**RECORD EXCERPTS**
◆ ◆ ◆ ◆
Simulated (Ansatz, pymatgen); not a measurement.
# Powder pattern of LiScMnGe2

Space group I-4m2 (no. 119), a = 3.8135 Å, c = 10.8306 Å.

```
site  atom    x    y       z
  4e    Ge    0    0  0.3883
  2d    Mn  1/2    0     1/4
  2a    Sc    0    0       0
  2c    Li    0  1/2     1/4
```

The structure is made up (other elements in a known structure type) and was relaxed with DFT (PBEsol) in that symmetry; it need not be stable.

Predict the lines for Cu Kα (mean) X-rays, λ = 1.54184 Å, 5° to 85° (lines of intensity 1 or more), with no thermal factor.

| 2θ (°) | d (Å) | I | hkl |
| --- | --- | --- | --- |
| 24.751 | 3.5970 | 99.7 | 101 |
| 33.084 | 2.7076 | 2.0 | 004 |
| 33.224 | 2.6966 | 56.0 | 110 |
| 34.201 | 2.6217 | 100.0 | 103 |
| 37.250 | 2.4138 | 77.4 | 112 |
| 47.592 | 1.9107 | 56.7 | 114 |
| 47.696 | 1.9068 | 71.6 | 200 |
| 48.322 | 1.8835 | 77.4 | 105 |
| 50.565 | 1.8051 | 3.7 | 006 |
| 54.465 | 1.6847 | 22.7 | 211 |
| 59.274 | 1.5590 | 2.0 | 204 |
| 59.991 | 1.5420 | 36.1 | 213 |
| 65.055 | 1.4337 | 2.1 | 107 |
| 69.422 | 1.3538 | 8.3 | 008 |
◆ ◆ ◆ ◆

**WORK REQUEST**
Output the records above, each one exactly, with none left out.

**REPLY**
Simulated (Ansatz, pymatgen); not a measurement.
# Powder pattern of LiScMnGe2

Space group I-4m2 (no. 119), a = 3.8135 Å, c = 10.8306 Å.

```
site  atom    x    y       z
  4e    Ge    0    0  0.3883
  2d    Mn  1/2    0     1/4
  2a    Sc    0    0       0
  2c    Li    0  1/2     1/4
```

The structure is made up (other elements in a known structure type) and was relaxed with DFT (PBEsol) in that symmetry; it need not be stable.

Predict the lines for Cu Kα (mean) X-rays, λ = 1.54184 Å, 5° to 85° (lines of intensity 1 or more), with no thermal factor.

| 2θ (°) | d (Å) | I | hkl |
| --- | --- | --- | --- |
| 24.751 | 3.5970 | 99.7 | 101 |
| 33.084 | 2.7076 | 2.0 | 004 |
| 33.224 | 2.6966 | 56.0 | 110 |
| 34.201 | 2.6217 | 100.0 | 103 |
| 37.250 | 2.4138 | 77.4 | 112 |
| 47.592 | 1.9107 | 56.7 | 114 |
| 47.696 | 1.9068 | 71.6 | 200 |
| 48.322 | 1.8835 | 77.4 | 105 |
| 50.565 | 1.8051 | 3.7 | 006 |
| 54.465 | 1.6847 | 22.7 | 211 |
| 59.274 | 1.5590 | 2.0 | 204 |
| 59.991 | 1.5420 | 36.1 | 213 |
| 65.055 | 1.4337 | 2.1 | 107 |
| 69.422 | 1.3538 | 8.3 | 008 |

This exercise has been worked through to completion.